Data section:
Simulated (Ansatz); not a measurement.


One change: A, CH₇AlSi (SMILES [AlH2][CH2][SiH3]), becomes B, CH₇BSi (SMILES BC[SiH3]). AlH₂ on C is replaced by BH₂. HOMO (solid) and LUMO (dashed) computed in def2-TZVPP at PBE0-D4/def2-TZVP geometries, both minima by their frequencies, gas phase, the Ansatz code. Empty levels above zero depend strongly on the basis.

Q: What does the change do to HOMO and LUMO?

Work item:
Copy each record from above without leaving any out.

Exercise response:
Simulated (Ansatz); not a measurement.


One change: A, CH₇AlSi (SMILES [AlH2][CH2][SiH3]), becomes B, CH₇BSi (SMILES BC[SiH3]). AlH₂ on C is replaced by BH₂. HOMO (solid) and LUMO (dashed) computed in def2-TZVPP at PBE0-D4/def2-TZVP geometries, both minima by their frequencies, gas phase, the Ansatz code. Empty levels above zero depend strongly on the basis.

Q: What does the change do to HOMO and LUMO?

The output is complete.